Data:
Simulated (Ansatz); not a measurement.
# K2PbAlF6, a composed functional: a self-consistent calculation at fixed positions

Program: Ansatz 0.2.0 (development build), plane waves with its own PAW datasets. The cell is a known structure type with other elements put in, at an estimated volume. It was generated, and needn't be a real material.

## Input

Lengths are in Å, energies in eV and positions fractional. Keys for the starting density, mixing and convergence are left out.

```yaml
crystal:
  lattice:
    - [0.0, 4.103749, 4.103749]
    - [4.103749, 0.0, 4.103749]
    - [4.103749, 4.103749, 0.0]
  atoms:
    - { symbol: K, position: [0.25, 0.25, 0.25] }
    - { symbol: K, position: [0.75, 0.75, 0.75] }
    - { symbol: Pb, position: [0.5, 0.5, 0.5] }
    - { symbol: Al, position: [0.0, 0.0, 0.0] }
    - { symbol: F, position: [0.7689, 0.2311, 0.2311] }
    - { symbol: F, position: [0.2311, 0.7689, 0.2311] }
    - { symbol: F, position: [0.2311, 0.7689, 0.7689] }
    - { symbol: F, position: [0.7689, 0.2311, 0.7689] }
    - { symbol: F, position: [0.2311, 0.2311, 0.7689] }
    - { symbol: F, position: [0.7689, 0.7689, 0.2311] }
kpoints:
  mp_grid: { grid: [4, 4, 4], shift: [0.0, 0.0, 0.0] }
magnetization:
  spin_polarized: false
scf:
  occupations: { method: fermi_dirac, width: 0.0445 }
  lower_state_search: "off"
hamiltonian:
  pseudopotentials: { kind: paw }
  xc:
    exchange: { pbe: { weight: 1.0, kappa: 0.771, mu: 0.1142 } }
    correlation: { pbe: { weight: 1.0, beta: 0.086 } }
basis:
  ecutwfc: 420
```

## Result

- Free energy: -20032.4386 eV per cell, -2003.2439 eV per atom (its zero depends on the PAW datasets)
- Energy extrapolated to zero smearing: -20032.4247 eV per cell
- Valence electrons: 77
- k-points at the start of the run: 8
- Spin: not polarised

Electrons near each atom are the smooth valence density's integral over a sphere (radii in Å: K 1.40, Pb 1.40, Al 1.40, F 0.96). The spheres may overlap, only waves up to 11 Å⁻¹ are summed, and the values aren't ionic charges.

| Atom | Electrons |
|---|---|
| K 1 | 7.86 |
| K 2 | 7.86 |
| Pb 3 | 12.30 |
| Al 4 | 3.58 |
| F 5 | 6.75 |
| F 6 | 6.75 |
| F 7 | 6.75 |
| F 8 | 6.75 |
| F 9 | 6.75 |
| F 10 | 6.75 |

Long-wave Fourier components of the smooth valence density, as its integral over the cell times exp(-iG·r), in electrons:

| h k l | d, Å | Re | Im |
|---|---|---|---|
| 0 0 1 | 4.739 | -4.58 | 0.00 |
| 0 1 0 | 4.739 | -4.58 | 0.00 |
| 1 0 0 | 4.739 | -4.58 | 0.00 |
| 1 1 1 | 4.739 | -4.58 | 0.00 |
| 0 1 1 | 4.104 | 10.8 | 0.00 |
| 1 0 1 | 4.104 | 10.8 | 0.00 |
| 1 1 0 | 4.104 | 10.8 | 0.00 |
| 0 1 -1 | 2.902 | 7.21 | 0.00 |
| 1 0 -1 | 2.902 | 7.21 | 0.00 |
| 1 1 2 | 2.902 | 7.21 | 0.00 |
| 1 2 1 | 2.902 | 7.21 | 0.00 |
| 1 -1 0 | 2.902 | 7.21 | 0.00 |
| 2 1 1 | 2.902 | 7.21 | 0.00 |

Required action: In the listing above, please copy exactly the lines from the first through the one that contains "10 | 6.75 |", and no others.

Written solution:
Simulated (Ansatz); not a measurement.
# K2PbAlF6, a composed functional: a self-consistent calculation at fixed positions

Program: Ansatz 0.2.0 (development build), plane waves with its own PAW datasets. The cell is a known structure type with other elements put in, at an estimated volume. It was generated, and needn't be a real material.

## Input

Lengths are in Å, energies in eV and positions fractional. Keys for the starting density, mixing and convergence are left out.

```yaml
crystal:
  lattice:
    - [0.0, 4.103749, 4.103749]
    - [4.103749, 0.0, 4.103749]
    - [4.103749, 4.103749, 0.0]
  atoms:
    - { symbol: K, position: [0.25, 0.25, 0.25] }
    - { symbol: K, position: [0.75, 0.75, 0.75] }
    - { symbol: Pb, position: [0.5, 0.5, 0.5] }
    - { symbol: Al, position: [0.0, 0.0, 0.0] }
    - { symbol: F, position: [0.7689, 0.2311, 0.2311] }
    - { symbol: F, position: [0.2311, 0.7689, 0.2311] }
    - { symbol: F, position: [0.2311, 0.7689, 0.7689] }
    - { symbol: F, position: [0.7689, 0.2311, 0.7689] }
    - { symbol: F, position: [0.2311, 0.2311, 0.7689] }
    - { symbol: F, position: [0.7689, 0.7689, 0.2311] }
kpoints:
  mp_grid: { grid: [4, 4, 4], shift: [0.0, 0.0, 0.0] }
magnetization:
  spin_polarized: false
scf:
  occupations: { method: fermi_dirac, width: 0.0445 }
  lower_state_search: "off"
hamiltonian:
  pseudopotentials: { kind: paw }
  xc:
    exchange: { pbe: { weight: 1.0, kappa: 0.771, mu: 0.1142 } }
    correlation: { pbe: { weight: 1.0, beta: 0.086 } }
basis:
  ecutwfc: 420
```

## Result

- Free energy: -20032.4386 eV per cell, -2003.2439 eV per atom (its zero depends on the PAW datasets)
- Energy extrapolated to zero smearing: -20032.4247 eV per cell
- Valence electrons: 77
- k-points at the start of the run: 8
- Spin: not polarised

Electrons near each atom are the smooth valence density's integral over a sphere (radii in Å: K 1.40, Pb 1.40, Al 1.40, F 0.96). The spheres may overlap, only waves up to 11 Å⁻¹ are summed, and the values aren't ionic charges.

| Atom | Electrons |
|---|---|
| K 1 | 7.86 |
| K 2 | 7.86 |
| Pb 3 | 12.30 |
| Al 4 | 3.58 |
| F 5 | 6.75 |
| F 6 | 6.75 |
| F 7 | 6.75 |
| F 8 | 6.75 |
| F 9 | 6.75 |
| F 10 | 6.75 |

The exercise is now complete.